Please print the records below exactly as they are.

RECORD EXTRACTS
+ + + + + + +
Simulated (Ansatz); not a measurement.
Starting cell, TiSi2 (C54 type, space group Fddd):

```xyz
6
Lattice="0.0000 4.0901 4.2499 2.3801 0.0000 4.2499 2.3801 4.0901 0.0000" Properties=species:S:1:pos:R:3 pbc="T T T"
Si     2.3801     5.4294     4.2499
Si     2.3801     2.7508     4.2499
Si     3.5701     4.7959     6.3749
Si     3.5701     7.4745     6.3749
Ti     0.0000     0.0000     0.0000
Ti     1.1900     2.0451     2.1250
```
+ + + + + + +

TASK RESULT
Simulated (Ansatz); not a measurement.
Starting cell, TiSi2 (C54 type, space group Fddd):

```xyz
6
Lattice="0.0000 4.0901 4.2499 2.3801 0.0000 4.2499 2.3801 4.0901 0.0000" Properties=species:S:1:pos:R:3 pbc="T T T"
Si     2.3801     5.4294     4.2499
Si     2.3801     2.7508     4.2499
Si     3.5701     4.7959     6.3749
Si     3.5701     7.4745     6.3749
Ti     0.0000     0.0000     0.0000
Ti     1.1900     2.0451     2.1250
```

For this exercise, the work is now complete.